%%

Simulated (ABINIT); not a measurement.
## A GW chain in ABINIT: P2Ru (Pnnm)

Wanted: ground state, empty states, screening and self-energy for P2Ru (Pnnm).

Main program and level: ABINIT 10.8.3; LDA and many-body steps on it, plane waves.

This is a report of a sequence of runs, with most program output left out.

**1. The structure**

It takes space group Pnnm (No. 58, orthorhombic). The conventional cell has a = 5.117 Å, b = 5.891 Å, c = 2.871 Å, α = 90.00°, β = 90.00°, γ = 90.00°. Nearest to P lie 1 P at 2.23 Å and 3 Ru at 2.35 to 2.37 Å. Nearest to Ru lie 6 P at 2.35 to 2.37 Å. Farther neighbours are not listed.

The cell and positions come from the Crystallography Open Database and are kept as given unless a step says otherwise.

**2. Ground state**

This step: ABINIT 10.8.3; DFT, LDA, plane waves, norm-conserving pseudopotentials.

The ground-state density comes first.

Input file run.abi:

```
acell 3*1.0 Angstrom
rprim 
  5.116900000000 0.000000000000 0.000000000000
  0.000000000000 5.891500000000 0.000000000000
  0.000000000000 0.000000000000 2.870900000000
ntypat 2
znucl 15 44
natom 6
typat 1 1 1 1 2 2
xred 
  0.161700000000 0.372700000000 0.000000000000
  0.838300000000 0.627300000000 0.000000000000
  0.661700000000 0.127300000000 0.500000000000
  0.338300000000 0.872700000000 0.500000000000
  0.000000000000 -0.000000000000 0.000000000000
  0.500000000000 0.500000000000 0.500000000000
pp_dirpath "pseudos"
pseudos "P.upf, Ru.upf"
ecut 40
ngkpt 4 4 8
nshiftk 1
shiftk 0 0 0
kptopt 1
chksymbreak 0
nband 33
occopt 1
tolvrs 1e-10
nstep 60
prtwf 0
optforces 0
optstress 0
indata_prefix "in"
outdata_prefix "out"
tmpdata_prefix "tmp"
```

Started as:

%%

**Required action:** Take from the material above the lines running from the one with "This is a report" through the one with "This step: ABINIT", and repeat them exactly, with nothing else.

**Written reply:**
This is a report of a sequence of runs, with most program output left out.

**1. The structure**

It takes space group Pnnm (No. 58, orthorhombic). The conventional cell has a = 5.117 Å, b = 5.891 Å, c = 2.871 Å, α = 90.00°, β = 90.00°, γ = 90.00°. Nearest to P lie 1 P at 2.23 Å and 3 Ru at 2.35 to 2.37 Å. Nearest to Ru lie 6 P at 2.35 to 2.37 Å. Farther neighbours are not listed.

The cell and positions come from the Crystallography Open Database and are kept as given unless a step says otherwise.

**2. Ground state**

This step: ABINIT 10.8.3; DFT, LDA, plane waves, norm-conserving pseudopotentials.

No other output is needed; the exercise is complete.